- **Work item**
Print the listing once more, exactly as it stands.

**********
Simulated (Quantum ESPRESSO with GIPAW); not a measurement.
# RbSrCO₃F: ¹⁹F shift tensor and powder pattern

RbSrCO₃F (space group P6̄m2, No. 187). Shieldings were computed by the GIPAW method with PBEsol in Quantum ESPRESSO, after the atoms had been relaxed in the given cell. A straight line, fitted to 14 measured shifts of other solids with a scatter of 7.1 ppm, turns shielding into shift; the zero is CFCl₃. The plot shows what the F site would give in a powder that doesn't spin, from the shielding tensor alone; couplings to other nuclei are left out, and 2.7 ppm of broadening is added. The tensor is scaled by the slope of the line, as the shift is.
**********

- **Answer space**
Simulated (Quantum ESPRESSO with GIPAW); not a measurement.
# RbSrCO₃F: ¹⁹F shift tensor and powder pattern

RbSrCO₃F (space group P6̄m2, No. 187). Shieldings were computed by the GIPAW method with PBEsol in Quantum ESPRESSO, after the atoms had been relaxed in the given cell. A straight line, fitted to 14 measured shifts of other solids with a scatter of 7.1 ppm, turns shielding into shift; the zero is CFCl₃. The plot shows what the F site would give in a powder that doesn't spin, from the shielding tensor alone; couplings to other nuclei are left out, and 2.7 ppm of broadening is added. The tensor is scaled by the slope of the line, as the shift is.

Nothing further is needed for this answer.